[EXERCISE]:
Could you reproduce, from the records below, everything from the line with "The start comes from MMFF94s." down to the line with "find from here?**", keeping both of those lines and changing nothing?

[DATASET RECORDS]:
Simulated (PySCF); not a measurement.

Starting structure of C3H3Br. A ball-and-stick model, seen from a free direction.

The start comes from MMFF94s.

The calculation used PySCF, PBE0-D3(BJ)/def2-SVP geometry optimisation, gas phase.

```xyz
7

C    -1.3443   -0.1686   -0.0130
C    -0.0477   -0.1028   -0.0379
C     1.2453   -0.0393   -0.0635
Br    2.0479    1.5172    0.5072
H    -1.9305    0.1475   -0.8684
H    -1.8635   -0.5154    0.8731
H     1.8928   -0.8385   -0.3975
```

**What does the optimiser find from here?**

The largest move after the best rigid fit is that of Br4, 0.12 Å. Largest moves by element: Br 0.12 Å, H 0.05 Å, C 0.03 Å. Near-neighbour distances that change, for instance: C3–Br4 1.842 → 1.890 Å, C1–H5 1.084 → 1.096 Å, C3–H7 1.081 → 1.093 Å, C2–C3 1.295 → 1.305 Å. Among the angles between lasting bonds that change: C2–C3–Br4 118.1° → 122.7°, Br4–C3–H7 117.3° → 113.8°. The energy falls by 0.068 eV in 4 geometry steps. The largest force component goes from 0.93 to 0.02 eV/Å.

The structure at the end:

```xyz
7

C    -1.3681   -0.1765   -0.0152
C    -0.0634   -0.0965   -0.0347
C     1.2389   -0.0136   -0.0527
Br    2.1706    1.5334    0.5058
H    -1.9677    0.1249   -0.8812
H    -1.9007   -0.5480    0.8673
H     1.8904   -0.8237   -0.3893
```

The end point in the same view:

[ANSWER AREA]:
The start comes from MMFF94s.

The calculation used PySCF, PBE0-D3(BJ)/def2-SVP geometry optimisation, gas phase.

```xyz
7

C    -1.3443   -0.1686   -0.0130
C    -0.0477   -0.1028   -0.0379
C     1.2453   -0.0393   -0.0635
Br    2.0479    1.5172    0.5072
H    -1.9305    0.1475   -0.8684
H    -1.8635   -0.5154    0.8731
H     1.8928   -0.8385   -0.3975
```

**What does the optimiser find from here?**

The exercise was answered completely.